- Action item
Copy out each line from the start of the material below until the line with "Is this structure", that line included.

[Opening Dataset content section]

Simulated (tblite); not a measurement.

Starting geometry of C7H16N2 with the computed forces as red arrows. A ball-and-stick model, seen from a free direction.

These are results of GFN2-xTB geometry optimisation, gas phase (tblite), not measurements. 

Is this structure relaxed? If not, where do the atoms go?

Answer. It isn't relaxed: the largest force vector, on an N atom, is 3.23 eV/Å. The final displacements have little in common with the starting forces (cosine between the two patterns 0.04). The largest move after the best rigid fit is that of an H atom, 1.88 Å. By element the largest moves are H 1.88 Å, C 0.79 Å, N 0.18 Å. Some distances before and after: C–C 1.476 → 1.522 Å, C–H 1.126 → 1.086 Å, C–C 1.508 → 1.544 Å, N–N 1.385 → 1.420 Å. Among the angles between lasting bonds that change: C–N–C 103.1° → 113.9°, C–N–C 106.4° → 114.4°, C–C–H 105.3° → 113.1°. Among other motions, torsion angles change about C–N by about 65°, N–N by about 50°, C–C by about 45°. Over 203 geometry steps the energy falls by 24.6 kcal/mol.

[Closing Dataset content section]

- Written answer
Simulated (tblite); not a measurement.

Starting geometry of C7H16N2 with the computed forces as red arrows. A ball-and-stick model, seen from a free direction.

These are results of GFN2-xTB geometry optimisation, gas phase (tblite), not measurements. 

Is this structure relaxed? If not, where do the atoms go?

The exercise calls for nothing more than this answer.